Extracted information Block Start
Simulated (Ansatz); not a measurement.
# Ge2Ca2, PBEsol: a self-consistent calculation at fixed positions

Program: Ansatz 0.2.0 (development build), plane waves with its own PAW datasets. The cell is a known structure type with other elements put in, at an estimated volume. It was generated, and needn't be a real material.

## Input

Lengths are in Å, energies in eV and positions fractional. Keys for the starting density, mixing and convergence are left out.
Extracted information Block End

The entire listing is to be repeated exactly.

Simulated (Ansatz); not a measurement.
# Ge2Ca2, PBEsol: a self-consistent calculation at fixed positions

Program: Ansatz 0.2.0 (development build), plane waves with its own PAW datasets. The cell is a known structure type with other elements put in, at an estimated volume. It was generated, and needn't be a real material.

## Input

Lengths are in Å, energies in eV and positions fractional. Keys for the starting density, mixing and convergence are left out.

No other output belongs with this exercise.